......

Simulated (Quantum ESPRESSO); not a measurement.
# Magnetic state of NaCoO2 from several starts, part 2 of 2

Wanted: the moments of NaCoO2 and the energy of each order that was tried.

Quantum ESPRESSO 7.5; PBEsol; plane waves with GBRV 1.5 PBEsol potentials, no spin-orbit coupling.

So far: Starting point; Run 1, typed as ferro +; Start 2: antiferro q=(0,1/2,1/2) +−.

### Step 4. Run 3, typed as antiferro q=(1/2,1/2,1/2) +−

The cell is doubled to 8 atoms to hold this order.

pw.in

......

After reading the entries, reproduce every one of them exactly.

Simulated (Quantum ESPRESSO); not a measurement.
# Magnetic state of NaCoO2 from several starts, part 2 of 2

Wanted: the moments of NaCoO2 and the energy of each order that was tried.

Quantum ESPRESSO 7.5; PBEsol; plane waves with GBRV 1.5 PBEsol potentials, no spin-orbit coupling.

So far: Starting point; Run 1, typed as ferro +; Start 2: antiferro q=(0,1/2,1/2) +−.

### Step 4. Run 3, typed as antiferro q=(1/2,1/2,1/2) +−

The cell is doubled to 8 atoms to hold this order.

pw.in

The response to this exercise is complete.